--- Record excerpts Enclosed Below ---
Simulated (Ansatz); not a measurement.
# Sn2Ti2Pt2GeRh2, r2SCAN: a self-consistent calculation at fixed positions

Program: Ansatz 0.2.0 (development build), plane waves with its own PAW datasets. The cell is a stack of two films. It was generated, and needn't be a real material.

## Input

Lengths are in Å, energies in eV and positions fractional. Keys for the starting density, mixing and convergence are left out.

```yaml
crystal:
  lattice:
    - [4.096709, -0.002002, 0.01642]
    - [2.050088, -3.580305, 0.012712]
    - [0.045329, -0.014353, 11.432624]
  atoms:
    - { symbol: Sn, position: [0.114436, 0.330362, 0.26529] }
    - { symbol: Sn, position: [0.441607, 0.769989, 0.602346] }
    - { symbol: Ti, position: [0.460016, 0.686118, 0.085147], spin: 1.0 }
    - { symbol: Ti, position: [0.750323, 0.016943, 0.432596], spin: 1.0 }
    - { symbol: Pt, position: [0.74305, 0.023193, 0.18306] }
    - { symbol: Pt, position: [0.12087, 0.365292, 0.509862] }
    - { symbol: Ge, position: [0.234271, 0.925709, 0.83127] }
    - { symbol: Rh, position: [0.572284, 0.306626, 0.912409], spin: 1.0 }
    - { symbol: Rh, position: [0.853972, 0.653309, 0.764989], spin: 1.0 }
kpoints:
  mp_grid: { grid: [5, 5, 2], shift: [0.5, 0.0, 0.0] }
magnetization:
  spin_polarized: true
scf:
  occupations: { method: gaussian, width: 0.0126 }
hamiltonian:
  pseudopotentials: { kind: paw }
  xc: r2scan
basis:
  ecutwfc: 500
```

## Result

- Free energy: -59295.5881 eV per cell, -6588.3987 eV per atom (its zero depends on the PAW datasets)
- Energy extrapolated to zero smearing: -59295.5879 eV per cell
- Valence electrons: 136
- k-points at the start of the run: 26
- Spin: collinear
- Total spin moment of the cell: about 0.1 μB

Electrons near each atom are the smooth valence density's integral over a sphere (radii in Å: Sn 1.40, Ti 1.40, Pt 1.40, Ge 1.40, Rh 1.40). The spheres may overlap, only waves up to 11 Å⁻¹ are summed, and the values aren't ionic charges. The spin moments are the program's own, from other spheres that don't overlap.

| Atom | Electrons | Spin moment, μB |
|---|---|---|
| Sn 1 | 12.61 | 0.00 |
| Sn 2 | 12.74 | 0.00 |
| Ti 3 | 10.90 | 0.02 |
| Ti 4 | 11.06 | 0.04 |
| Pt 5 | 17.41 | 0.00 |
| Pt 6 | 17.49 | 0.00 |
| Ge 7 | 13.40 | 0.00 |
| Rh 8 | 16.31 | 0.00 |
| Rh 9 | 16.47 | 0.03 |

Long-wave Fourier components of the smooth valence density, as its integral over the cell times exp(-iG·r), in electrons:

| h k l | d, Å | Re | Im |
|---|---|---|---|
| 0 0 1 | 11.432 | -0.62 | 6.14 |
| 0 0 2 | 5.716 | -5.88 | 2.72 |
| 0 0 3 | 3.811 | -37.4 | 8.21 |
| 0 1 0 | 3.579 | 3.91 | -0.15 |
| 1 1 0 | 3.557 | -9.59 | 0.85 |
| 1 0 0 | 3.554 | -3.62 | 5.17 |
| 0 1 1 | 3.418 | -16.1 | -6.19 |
--- End of Enclosed Record excerpts ---

* [Work task]:
From the material above, copy exactly the lines between the line holding "12.74 | 0.00 |" and the line holding "-3.62 | 5.17 |", inclusive, and only those.

* [Response area]:
| Sn 2 | 12.74 | 0.00 |
| Ti 3 | 10.90 | 0.02 |
| Ti 4 | 11.06 | 0.04 |
| Pt 5 | 17.41 | 0.00 |
| Pt 6 | 17.49 | 0.00 |
| Ge 7 | 13.40 | 0.00 |
| Rh 8 | 16.31 | 0.00 |
| Rh 9 | 16.47 | 0.03 |

Long-wave Fourier components of the smooth valence density, as its integral over the cell times exp(-iG·r), in electrons:

| h k l | d, Å | Re | Im |
|---|---|---|---|
| 0 0 1 | 11.432 | -0.62 | 6.14 |
| 0 0 2 | 5.716 | -5.88 | 2.72 |
| 0 0 3 | 3.811 | -37.4 | 8.21 |
| 0 1 0 | 3.579 | 3.91 | -0.15 |
| 1 1 0 | 3.557 | -9.59 | 0.85 |
| 1 0 0 | 3.554 | -3.62 | 5.17 |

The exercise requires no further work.